Listed entries section start

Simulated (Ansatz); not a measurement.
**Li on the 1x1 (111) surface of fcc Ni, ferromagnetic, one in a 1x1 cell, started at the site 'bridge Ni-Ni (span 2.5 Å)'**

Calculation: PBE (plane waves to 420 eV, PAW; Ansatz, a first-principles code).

Listed entries section end

__Requirement__: Write down the entries above again. Copy them word for word.

__Exercise result__:
Simulated (Ansatz); not a measurement.
**Li on the 1x1 (111) surface of fcc Ni, ferromagnetic, one in a 1x1 cell, started at the site 'bridge Ni-Ni (span 2.5 Å)'**

Calculation: PBE (plane waves to 420 eV, PAW; Ansatz, a first-principles code).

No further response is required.